The data Block Start

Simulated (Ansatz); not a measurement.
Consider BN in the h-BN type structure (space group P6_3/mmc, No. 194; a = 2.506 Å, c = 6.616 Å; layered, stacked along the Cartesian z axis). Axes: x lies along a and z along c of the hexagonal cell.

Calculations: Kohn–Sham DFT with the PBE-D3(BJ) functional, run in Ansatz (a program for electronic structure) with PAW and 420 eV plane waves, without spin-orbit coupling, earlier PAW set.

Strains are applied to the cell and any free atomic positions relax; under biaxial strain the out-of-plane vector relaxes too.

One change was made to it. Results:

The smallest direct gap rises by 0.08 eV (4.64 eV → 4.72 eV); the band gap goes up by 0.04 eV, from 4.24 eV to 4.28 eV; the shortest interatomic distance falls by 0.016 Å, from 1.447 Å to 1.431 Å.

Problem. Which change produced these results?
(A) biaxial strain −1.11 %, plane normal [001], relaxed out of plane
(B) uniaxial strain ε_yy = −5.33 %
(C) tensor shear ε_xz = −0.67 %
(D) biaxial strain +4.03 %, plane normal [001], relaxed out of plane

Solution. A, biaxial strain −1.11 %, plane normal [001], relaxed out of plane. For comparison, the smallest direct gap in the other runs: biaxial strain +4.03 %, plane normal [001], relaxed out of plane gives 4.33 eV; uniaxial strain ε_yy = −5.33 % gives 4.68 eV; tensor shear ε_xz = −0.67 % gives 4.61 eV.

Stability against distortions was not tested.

The data Block End

Of all the entries above, repeat only the lines from the line that has "(A) biaxial strain" to the line that has "Solution. A, biaxial", both lines included, exactly.

(A) biaxial strain −1.11 %, plane normal [001], relaxed out of plane
(B) uniaxial strain ε_yy = −5.33 %
(C) tensor shear ε_xz = −0.67 %
(D) biaxial strain +4.03 %, plane normal [001], relaxed out of plane

Solution. A, biaxial strain −1.11 %, plane normal [001], relaxed out of plane. For comparison, the smallest direct gap in the other runs: biaxial strain +4.03 %, plane normal [001], relaxed out of plane gives 4.33 eV; uniaxial strain ε_yy = −5.33 % gives 4.68 eV; tensor shear ε_xz = −0.67 % gives 4.61 eV.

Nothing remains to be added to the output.